*DATASET CONTENT*:
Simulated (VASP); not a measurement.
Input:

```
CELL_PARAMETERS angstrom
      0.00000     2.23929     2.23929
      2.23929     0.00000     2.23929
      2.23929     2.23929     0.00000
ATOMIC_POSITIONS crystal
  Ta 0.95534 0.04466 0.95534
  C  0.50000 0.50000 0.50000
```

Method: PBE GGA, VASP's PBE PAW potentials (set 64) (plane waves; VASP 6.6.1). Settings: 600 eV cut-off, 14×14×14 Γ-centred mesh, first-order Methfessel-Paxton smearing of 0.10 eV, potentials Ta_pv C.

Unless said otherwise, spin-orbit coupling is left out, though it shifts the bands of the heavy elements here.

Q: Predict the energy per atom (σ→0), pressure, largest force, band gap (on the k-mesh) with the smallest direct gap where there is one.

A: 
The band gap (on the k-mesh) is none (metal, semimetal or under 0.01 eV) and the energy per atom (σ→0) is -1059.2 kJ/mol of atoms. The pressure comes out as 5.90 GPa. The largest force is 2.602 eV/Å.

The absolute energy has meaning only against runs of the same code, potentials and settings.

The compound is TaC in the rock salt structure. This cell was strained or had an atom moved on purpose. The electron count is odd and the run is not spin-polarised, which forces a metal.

*ASSIGNMENT*: Give the material above again in its entirety, exactly as it appears.

*PROBLEM SOLUTION*:
Simulated (VASP); not a measurement.
Input:

```
CELL_PARAMETERS angstrom
      0.00000     2.23929     2.23929
      2.23929     0.00000     2.23929
      2.23929     2.23929     0.00000
ATOMIC_POSITIONS crystal
  Ta 0.95534 0.04466 0.95534
  C  0.50000 0.50000 0.50000
```

Method: PBE GGA, VASP's PBE PAW potentials (set 64) (plane waves; VASP 6.6.1). Settings: 600 eV cut-off, 14×14×14 Γ-centred mesh, first-order Methfessel-Paxton smearing of 0.10 eV, potentials Ta_pv C.

Unless said otherwise, spin-orbit coupling is left out, though it shifts the bands of the heavy elements here.

Q: Predict the energy per atom (σ→0), pressure, largest force, band gap (on the k-mesh) with the smallest direct gap where there is one.

A: 
The band gap (on the k-mesh) is none (metal, semimetal or under 0.01 eV) and the energy per atom (σ→0) is -1059.2 kJ/mol of atoms. The pressure comes out as 5.90 GPa. The largest force is 2.602 eV/Å.

The absolute energy has meaning only against runs of the same code, potentials and settings.

The compound is TaC in the rock salt structure. This cell was strained or had an atom moved on purpose. The electron count is odd and the run is not spin-polarised, which forces a metal.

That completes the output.